EXERCISE
Restate word for word the lines in the listing below, starting at the line containing "Aim: how fast" and ending at the line containing "Calculated with Ansatz", both included; leave out the rest.

MATERIAL PROVIDED
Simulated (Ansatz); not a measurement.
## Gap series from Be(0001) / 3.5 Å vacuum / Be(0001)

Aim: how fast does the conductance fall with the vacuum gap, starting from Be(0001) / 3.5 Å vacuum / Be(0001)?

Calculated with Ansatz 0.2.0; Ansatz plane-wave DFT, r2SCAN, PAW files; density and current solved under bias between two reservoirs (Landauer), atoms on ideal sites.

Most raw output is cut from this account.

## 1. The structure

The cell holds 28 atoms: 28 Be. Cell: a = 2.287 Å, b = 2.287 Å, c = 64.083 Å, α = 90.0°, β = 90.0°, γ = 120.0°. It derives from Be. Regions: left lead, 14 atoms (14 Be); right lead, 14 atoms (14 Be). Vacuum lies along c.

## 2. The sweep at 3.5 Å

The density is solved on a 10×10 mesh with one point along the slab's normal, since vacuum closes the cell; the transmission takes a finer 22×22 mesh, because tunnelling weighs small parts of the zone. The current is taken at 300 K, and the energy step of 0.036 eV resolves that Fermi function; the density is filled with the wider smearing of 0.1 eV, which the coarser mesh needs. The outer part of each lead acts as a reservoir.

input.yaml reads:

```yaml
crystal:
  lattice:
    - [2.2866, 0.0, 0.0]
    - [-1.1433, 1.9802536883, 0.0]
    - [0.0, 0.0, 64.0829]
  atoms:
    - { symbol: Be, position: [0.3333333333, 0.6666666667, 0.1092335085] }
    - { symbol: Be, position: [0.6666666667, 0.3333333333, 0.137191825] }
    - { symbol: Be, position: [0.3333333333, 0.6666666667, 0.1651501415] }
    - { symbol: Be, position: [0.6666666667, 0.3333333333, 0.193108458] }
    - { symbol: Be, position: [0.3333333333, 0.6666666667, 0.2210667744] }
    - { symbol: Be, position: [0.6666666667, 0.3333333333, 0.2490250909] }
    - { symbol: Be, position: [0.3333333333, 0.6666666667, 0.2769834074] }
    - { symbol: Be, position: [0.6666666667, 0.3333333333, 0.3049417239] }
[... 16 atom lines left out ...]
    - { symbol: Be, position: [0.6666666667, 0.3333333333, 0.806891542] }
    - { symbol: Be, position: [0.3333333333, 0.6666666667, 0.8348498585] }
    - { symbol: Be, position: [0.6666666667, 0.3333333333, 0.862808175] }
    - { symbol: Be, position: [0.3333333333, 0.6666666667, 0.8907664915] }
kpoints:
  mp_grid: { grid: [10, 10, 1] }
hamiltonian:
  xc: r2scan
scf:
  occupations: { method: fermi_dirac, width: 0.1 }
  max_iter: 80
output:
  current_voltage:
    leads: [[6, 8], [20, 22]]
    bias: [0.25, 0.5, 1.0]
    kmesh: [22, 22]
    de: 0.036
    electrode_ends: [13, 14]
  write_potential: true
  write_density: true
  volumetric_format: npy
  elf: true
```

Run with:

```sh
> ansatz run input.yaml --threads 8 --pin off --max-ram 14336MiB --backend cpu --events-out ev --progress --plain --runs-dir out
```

WRITTEN RESPONSE
Aim: how fast does the conductance fall with the vacuum gap, starting from Be(0001) / 3.5 Å vacuum / Be(0001)?

Calculated with Ansatz 0.2.0; Ansatz plane-wave DFT, r2SCAN, PAW files; density and current solved under bias between two reservoirs (Landauer), atoms on ideal sites.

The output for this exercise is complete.